◆ ◆ ◆ ◆

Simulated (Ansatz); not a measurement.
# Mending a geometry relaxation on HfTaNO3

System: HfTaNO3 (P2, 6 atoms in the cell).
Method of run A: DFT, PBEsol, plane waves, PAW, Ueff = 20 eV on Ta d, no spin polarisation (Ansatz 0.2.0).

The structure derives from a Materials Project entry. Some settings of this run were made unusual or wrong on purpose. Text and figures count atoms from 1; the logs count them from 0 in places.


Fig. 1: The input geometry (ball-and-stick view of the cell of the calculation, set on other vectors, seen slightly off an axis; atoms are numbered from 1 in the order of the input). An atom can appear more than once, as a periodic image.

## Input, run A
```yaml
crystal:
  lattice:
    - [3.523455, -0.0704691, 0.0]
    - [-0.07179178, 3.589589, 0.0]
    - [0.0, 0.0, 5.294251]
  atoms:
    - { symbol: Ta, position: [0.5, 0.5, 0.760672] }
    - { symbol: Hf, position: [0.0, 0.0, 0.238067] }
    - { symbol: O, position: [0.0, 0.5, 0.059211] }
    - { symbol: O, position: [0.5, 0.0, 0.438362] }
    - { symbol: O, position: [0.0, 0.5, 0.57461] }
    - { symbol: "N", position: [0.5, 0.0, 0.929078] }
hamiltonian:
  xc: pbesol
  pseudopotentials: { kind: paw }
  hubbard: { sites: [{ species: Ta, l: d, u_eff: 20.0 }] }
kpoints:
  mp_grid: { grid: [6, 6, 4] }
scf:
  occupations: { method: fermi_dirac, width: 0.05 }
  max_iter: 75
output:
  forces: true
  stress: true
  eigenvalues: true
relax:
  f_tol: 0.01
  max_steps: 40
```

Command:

◆ ◆ ◆ ◆

● **Requirement**
Write out, unaltered, the lines from the opening of the listing through the line that includes "Method of run".

● **Response area**
Simulated (Ansatz); not a measurement.
# Mending a geometry relaxation on HfTaNO3

System: HfTaNO3 (P2, 6 atoms in the cell).
Method of run A: DFT, PBEsol, plane waves, PAW, Ueff = 20 eV on Ta d, no spin polarisation (Ansatz 0.2.0).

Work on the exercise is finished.